- [Activity] Transcribe all the entries that follow, leaving nothing out.

- [Dataset extract]
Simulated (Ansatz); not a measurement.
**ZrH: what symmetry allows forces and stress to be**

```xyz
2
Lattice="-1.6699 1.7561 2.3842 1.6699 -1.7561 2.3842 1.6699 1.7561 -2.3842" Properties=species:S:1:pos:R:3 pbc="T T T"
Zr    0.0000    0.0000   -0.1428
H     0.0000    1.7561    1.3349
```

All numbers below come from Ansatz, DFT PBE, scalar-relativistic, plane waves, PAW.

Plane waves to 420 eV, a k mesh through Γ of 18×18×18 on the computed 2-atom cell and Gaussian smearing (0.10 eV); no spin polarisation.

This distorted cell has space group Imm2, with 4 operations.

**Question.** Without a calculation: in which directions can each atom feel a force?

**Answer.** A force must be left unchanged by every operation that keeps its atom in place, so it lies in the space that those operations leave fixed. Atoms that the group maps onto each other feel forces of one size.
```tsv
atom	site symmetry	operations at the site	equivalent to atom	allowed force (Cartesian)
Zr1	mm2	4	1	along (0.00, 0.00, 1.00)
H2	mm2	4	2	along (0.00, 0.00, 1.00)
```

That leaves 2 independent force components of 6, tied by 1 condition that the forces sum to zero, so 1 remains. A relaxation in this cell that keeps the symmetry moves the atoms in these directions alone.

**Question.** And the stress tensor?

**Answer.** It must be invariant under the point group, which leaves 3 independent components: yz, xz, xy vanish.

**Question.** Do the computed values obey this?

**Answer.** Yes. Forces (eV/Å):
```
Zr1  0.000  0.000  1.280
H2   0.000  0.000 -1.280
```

- [Task result]
Simulated (Ansatz); not a measurement.
**ZrH: what symmetry allows forces and stress to be**

```xyz
2
Lattice="-1.6699 1.7561 2.3842 1.6699 -1.7561 2.3842 1.6699 1.7561 -2.3842" Properties=species:S:1:pos:R:3 pbc="T T T"
Zr    0.0000    0.0000   -0.1428
H     0.0000    1.7561    1.3349
```

All numbers below come from Ansatz, DFT PBE, scalar-relativistic, plane waves, PAW.

Plane waves to 420 eV, a k mesh through Γ of 18×18×18 on the computed 2-atom cell and Gaussian smearing (0.10 eV); no spin polarisation.

This distorted cell has space group Imm2, with 4 operations.

**Question.** Without a calculation: in which directions can each atom feel a force?

**Answer.** A force must be left unchanged by every operation that keeps its atom in place, so it lies in the space that those operations leave fixed. Atoms that the group maps onto each other feel forces of one size.
```tsv
atom	site symmetry	operations at the site	equivalent to atom	allowed force (Cartesian)
Zr1	mm2	4	1	along (0.00, 0.00, 1.00)
H2	mm2	4	2	along (0.00, 0.00, 1.00)
```

That leaves 2 independent force components of 6, tied by 1 condition that the forces sum to zero, so 1 remains. A relaxation in this cell that keeps the symmetry moves the atoms in these directions alone.

**Question.** And the stress tensor?

**Answer.** It must be invariant under the point group, which leaves 3 independent components: yz, xz, xy vanish.

**Question.** Do the computed values obey this?

**Answer.** Yes. Forces (eV/Å):
```
Zr1  0.000  0.000  1.280
H2   0.000  0.000 -1.280
```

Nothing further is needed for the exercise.